•••••

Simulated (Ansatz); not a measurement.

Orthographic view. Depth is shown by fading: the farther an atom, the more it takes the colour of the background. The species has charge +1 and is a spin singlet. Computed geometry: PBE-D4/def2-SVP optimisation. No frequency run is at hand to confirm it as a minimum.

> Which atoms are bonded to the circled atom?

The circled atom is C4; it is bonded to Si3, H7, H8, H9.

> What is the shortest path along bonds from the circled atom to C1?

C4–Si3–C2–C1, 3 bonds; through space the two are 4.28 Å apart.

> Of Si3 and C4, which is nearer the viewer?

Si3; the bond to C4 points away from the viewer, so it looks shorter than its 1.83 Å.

•••••

Starting with the first line of the listing above, copy each line exactly until you have copied the line containing "nearer the viewer?". Stop there.

Simulated (Ansatz); not a measurement.

Orthographic view. Depth is shown by fading: the farther an atom, the more it takes the colour of the background. The species has charge +1 and is a spin singlet. Computed geometry: PBE-D4/def2-SVP optimisation. No frequency run is at hand to confirm it as a minimum.

> Which atoms are bonded to the circled atom?

The circled atom is C4; it is bonded to Si3, H7, H8, H9.

> What is the shortest path along bonds from the circled atom to C1?

C4–Si3–C2–C1, 3 bonds; through space the two are 4.28 Å apart.

> Of Si3 and C4, which is nearer the viewer?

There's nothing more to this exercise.